▶ [WORK INSTRUCTION] Your output should be the entries below, from the first line up to and including the line with "This is a trial", reproduced exactly and with no other lines.

▶ [DATASET RECORDS]
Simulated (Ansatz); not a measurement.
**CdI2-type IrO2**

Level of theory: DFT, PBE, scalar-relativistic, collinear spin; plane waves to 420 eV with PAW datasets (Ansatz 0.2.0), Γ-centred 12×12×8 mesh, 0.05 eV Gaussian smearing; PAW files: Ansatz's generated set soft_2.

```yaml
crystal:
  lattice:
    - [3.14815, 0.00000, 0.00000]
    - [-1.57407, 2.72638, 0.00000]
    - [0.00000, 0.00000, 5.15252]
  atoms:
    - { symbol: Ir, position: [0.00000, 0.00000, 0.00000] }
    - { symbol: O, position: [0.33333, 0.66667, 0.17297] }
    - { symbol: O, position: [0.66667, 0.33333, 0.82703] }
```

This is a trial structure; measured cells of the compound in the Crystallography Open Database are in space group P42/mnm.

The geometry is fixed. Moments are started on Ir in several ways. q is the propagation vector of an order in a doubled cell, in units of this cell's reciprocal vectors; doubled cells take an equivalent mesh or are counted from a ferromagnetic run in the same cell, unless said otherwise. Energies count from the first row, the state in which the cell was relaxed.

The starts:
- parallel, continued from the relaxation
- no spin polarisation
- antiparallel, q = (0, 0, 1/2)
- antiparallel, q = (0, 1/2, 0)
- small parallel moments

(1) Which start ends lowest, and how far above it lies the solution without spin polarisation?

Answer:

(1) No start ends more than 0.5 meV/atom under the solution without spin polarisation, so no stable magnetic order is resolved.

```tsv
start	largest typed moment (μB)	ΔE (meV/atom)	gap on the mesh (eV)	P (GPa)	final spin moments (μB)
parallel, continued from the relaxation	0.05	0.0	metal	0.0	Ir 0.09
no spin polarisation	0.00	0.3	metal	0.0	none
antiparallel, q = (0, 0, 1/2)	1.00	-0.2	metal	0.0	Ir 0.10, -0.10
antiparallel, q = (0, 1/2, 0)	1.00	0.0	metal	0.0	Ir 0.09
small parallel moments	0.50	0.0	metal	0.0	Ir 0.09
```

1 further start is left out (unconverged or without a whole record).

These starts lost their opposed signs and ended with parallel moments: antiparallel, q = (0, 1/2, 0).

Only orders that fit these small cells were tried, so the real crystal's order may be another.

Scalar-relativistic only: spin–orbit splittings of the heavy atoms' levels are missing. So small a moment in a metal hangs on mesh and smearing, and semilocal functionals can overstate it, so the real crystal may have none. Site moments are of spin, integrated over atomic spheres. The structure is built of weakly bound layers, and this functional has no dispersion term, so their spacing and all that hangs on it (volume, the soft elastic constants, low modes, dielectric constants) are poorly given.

▶ [ANSWER SPACE]
Simulated (Ansatz); not a measurement.
**CdI2-type IrO2**

Level of theory: DFT, PBE, scalar-relativistic, collinear spin; plane waves to 420 eV with PAW datasets (Ansatz 0.2.0), Γ-centred 12×12×8 mesh, 0.05 eV Gaussian smearing; PAW files: Ansatz's generated set soft_2.

```yaml
crystal:
  lattice:
    - [3.14815, 0.00000, 0.00000]
    - [-1.57407, 2.72638, 0.00000]
    - [0.00000, 0.00000, 5.15252]
  atoms:
    - { symbol: Ir, position: [0.00000, 0.00000, 0.00000] }
    - { symbol: O, position: [0.33333, 0.66667, 0.17297] }
    - { symbol: O, position: [0.66667, 0.33333, 0.82703] }
```

This is a trial structure; measured cells of the compound in the Crystallography Open Database are in space group P42/mnm.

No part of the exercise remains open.